++++ Extracted entries
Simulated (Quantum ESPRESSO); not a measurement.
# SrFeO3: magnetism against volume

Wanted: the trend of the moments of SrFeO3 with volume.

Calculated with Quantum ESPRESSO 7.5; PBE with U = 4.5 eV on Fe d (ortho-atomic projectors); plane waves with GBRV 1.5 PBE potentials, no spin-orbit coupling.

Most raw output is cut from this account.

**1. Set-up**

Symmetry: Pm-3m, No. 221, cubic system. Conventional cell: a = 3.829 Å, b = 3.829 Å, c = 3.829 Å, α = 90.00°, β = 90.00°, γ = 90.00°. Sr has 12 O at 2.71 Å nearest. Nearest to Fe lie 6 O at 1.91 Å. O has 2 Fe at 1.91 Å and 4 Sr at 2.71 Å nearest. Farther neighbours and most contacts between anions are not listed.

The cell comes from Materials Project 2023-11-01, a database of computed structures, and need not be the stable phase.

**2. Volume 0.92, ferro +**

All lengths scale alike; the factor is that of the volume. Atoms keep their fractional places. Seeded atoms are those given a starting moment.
++++++++

• _Assignment_: Would you copy the whole listing exactly?

• _Reply_:
Simulated (Quantum ESPRESSO); not a measurement.
# SrFeO3: magnetism against volume

Wanted: the trend of the moments of SrFeO3 with volume.

Calculated with Quantum ESPRESSO 7.5; PBE with U = 4.5 eV on Fe d (ortho-atomic projectors); plane waves with GBRV 1.5 PBE potentials, no spin-orbit coupling.

Most raw output is cut from this account.

**1. Set-up**

Symmetry: Pm-3m, No. 221, cubic system. Conventional cell: a = 3.829 Å, b = 3.829 Å, c = 3.829 Å, α = 90.00°, β = 90.00°, γ = 90.00°. Sr has 12 O at 2.71 Å nearest. Nearest to Fe lie 6 O at 1.91 Å. O has 2 Fe at 1.91 Å and 4 Sr at 2.71 Å nearest. Farther neighbours and most contacts between anions are not listed.

The cell comes from Materials Project 2023-11-01, a database of computed structures, and need not be the stable phase.

**2. Volume 0.92, ferro +**

All lengths scale alike; the factor is that of the volume. Atoms keep their fractional places. Seeded atoms are those given a starting moment.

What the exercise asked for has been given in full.